• Requirement: Copy out every line of the data that follows, exactly.

• Source material:

........

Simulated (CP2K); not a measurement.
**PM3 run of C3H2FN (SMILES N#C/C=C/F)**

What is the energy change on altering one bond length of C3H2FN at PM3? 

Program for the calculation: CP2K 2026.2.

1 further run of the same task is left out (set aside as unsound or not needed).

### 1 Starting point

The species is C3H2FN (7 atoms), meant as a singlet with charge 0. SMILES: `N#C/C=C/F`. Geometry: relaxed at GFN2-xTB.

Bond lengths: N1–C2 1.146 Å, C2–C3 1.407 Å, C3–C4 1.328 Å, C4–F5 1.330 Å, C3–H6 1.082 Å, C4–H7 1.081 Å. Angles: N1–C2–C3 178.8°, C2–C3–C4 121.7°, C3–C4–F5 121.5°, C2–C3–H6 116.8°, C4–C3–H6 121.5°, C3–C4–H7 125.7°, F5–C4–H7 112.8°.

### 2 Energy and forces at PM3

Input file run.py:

........

• Problem solution:
Simulated (CP2K); not a measurement.
**PM3 run of C3H2FN (SMILES N#C/C=C/F)**

What is the energy change on altering one bond length of C3H2FN at PM3? 

Program for the calculation: CP2K 2026.2.

1 further run of the same task is left out (set aside as unsound or not needed).

### 1 Starting point

The species is C3H2FN (7 atoms), meant as a singlet with charge 0. SMILES: `N#C/C=C/F`. Geometry: relaxed at GFN2-xTB.

Bond lengths: N1–C2 1.146 Å, C2–C3 1.407 Å, C3–C4 1.328 Å, C4–F5 1.330 Å, C3–H6 1.082 Å, C4–H7 1.081 Å. Angles: N1–C2–C3 178.8°, C2–C3–C4 121.7°, C3–C4–F5 121.5°, C2–C3–H6 116.8°, C4–C3–H6 121.5°, C3–C4–H7 125.7°, F5–C4–H7 112.8°.

### 2 Energy and forces at PM3

Input file run.py:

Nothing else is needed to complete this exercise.